══ EXTRACTED INFORMATION

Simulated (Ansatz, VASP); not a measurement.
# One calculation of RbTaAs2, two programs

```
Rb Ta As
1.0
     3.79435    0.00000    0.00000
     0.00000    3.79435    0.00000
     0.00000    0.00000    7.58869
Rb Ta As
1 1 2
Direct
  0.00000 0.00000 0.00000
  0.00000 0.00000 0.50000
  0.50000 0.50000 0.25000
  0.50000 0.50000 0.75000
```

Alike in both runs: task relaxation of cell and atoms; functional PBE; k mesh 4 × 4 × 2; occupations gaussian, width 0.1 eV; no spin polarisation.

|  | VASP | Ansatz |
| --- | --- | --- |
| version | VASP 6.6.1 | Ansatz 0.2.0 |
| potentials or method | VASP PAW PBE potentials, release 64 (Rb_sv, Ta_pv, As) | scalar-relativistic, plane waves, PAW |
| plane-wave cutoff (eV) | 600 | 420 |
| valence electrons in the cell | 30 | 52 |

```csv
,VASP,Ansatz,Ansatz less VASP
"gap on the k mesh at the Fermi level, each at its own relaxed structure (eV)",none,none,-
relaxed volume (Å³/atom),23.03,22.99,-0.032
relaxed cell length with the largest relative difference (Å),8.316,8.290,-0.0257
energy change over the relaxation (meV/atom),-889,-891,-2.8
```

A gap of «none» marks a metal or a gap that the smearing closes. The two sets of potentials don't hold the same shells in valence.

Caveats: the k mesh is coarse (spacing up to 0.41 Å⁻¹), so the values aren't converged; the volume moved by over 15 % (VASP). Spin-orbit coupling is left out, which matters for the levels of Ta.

════

→ **WORK REQUEST**: What are the lines, exactly as written above, from the line with "VASP | Ansatz |" to the line with "shells in valence.", both included? Output only those.

→ **EXPECTED ANSWER**:
|  | VASP | Ansatz |
| --- | --- | --- |
| version | VASP 6.6.1 | Ansatz 0.2.0 |
| potentials or method | VASP PAW PBE potentials, release 64 (Rb_sv, Ta_pv, As) | scalar-relativistic, plane waves, PAW |
| plane-wave cutoff (eV) | 600 | 420 |
| valence electrons in the cell | 30 | 52 |

```csv
,VASP,Ansatz,Ansatz less VASP
"gap on the k mesh at the Fermi level, each at its own relaxed structure (eV)",none,none,-
relaxed volume (Å³/atom),23.03,22.99,-0.032
relaxed cell length with the largest relative difference (Å),8.316,8.290,-0.0257
energy change over the relaxation (meV/atom),-889,-891,-2.8
```

A gap of «none» marks a metal or a gap that the smearing closes. The two sets of potentials don't hold the same shells in valence.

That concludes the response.